**Information provided:**
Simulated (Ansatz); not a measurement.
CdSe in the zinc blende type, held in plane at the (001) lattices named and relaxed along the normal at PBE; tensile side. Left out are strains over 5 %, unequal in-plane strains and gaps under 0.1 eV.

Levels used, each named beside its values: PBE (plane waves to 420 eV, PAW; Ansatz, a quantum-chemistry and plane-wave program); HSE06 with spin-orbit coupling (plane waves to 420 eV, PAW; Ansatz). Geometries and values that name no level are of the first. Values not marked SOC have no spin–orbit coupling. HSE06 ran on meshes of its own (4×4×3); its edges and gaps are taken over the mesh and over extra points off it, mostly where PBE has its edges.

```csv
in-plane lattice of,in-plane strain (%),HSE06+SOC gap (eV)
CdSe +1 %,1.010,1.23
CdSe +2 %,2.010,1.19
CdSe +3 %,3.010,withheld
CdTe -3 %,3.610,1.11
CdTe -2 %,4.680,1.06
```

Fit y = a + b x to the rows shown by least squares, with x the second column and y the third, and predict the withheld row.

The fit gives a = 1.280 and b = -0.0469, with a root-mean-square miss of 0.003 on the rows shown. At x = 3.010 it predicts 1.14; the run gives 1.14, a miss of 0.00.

**Requirement:**
Restate the listing exactly, starting at its first line and ending at the line where "Fit y = a +" occurs; include both and no other lines.

**Exercise response:**
Simulated (Ansatz); not a measurement.
CdSe in the zinc blende type, held in plane at the (001) lattices named and relaxed along the normal at PBE; tensile side. Left out are strains over 5 %, unequal in-plane strains and gaps under 0.1 eV.

Levels used, each named beside its values: PBE (plane waves to 420 eV, PAW; Ansatz, a quantum-chemistry and plane-wave program); HSE06 with spin-orbit coupling (plane waves to 420 eV, PAW; Ansatz). Geometries and values that name no level are of the first. Values not marked SOC have no spin–orbit coupling. HSE06 ran on meshes of its own (4×4×3); its edges and gaps are taken over the mesh and over extra points off it, mostly where PBE has its edges.

```csv
in-plane lattice of,in-plane strain (%),HSE06+SOC gap (eV)
CdSe +1 %,1.010,1.23
CdSe +2 %,2.010,1.19
CdSe +3 %,3.010,withheld
CdTe -3 %,3.610,1.11
CdTe -2 %,4.680,1.06
```

Fit y = a + b x to the rows shown by least squares, with x the second column and y the third, and predict the withheld row.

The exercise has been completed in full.